=== PROVIDED DATA ===
Segment Open

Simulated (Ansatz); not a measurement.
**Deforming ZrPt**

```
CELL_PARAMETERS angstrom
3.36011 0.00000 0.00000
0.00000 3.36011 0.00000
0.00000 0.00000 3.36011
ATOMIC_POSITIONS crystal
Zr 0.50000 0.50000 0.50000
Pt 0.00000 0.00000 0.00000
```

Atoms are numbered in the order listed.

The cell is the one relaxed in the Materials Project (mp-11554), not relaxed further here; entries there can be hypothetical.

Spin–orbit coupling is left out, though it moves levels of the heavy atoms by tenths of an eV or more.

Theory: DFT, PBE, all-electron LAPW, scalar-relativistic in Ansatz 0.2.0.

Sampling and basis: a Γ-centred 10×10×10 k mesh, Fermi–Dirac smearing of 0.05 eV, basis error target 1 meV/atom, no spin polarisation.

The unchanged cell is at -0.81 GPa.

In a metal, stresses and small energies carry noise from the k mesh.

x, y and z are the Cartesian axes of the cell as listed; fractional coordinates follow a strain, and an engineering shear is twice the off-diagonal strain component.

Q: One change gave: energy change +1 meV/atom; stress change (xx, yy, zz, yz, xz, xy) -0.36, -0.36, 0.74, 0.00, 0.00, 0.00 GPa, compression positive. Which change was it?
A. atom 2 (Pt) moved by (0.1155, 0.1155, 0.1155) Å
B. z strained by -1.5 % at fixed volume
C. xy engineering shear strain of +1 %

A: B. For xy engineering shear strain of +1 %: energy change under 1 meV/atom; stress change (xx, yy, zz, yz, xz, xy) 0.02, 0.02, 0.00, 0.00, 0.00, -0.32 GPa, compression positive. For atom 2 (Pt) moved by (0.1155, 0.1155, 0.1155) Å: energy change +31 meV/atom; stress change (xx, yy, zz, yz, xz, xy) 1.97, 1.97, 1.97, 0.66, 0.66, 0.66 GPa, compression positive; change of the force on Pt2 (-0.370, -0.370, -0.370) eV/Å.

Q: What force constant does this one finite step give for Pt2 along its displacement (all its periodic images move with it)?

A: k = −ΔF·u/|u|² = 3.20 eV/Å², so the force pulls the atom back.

Segment Closed

=== TASK ITEM ===
From the records above, transcribe exactly the run of lines that opens with the line holding "Atoms are numbered in the order listed." and closes with the line holding "x, y and z are", both included.

=== TASK RESPONSE ===
Atoms are numbered in the order listed.

The cell is the one relaxed in the Materials Project (mp-11554), not relaxed further here; entries there can be hypothetical.

Spin–orbit coupling is left out, though it moves levels of the heavy atoms by tenths of an eV or more.

Theory: DFT, PBE, all-electron LAPW, scalar-relativistic in Ansatz 0.2.0.

Sampling and basis: a Γ-centred 10×10×10 k mesh, Fermi–Dirac smearing of 0.05 eV, basis error target 1 meV/atom, no spin polarisation.

The unchanged cell is at -0.81 GPa.

In a metal, stresses and small energies carry noise from the k mesh.

x, y and z are the Cartesian axes of the cell as listed; fractional coordinates follow a strain, and an engineering shear is twice the off-diagonal strain component.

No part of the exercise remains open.